## REQUIRED ACTION:
Starting at the line with "This is a trial" and going on through the line with "The cell is", reproduce each line in the records below exactly and nothing more.

## AVAILABLE DATA:
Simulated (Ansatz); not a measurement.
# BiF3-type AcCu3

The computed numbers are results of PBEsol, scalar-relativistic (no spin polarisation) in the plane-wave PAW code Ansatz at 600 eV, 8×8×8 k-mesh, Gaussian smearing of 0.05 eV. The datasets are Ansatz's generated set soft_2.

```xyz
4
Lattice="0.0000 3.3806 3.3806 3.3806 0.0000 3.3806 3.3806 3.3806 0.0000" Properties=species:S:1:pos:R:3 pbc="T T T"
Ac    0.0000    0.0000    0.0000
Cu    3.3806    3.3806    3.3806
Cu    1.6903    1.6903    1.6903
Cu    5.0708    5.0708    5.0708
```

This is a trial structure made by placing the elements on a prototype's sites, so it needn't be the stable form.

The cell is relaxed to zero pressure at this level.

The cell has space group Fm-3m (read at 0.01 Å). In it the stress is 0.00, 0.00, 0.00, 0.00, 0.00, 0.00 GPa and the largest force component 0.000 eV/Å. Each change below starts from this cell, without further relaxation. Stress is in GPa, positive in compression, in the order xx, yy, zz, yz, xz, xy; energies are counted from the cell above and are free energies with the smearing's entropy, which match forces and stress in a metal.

## ANSWER AREA:
This is a trial structure made by placing the elements on a prototype's sites, so it needn't be the stable form.

The cell is relaxed to zero pressure at this level.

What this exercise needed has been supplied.